(Provided material begins)

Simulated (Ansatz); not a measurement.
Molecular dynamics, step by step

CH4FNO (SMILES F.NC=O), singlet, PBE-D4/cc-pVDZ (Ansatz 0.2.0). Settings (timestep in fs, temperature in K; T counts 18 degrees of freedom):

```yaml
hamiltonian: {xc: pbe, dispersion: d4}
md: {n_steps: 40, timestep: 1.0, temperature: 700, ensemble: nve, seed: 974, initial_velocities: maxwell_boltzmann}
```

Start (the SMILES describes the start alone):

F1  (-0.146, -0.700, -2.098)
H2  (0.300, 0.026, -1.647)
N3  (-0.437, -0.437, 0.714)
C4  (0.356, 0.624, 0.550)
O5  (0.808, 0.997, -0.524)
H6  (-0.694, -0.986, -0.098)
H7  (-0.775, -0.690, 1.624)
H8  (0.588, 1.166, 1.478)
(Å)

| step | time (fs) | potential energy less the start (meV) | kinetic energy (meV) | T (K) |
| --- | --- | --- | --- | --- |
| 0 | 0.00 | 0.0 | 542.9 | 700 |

(Provided material ends)

Set down each line of the data precisely as it appears above.

Solution >>
Simulated (Ansatz); not a measurement.
Molecular dynamics, step by step

CH4FNO (SMILES F.NC=O), singlet, PBE-D4/cc-pVDZ (Ansatz 0.2.0). Settings (timestep in fs, temperature in K; T counts 18 degrees of freedom):

```yaml
hamiltonian: {xc: pbe, dispersion: d4}
md: {n_steps: 40, timestep: 1.0, temperature: 700, ensemble: nve, seed: 974, initial_velocities: maxwell_boltzmann}
```

Start (the SMILES describes the start alone):

F1  (-0.146, -0.700, -2.098)
H2  (0.300, 0.026, -1.647)
N3  (-0.437, -0.437, 0.714)
C4  (0.356, 0.624, 0.550)
O5  (0.808, 0.997, -0.524)
H6  (-0.694, -0.986, -0.098)
H7  (-0.775, -0.690, 1.624)
H8  (0.588, 1.166, 1.478)
(Å)

| step | time (fs) | potential energy less the start (meV) | kinetic energy (meV) | T (K) |
| --- | --- | --- | --- | --- |
| 0 | 0.00 | 0.0 | 542.9 | 700 |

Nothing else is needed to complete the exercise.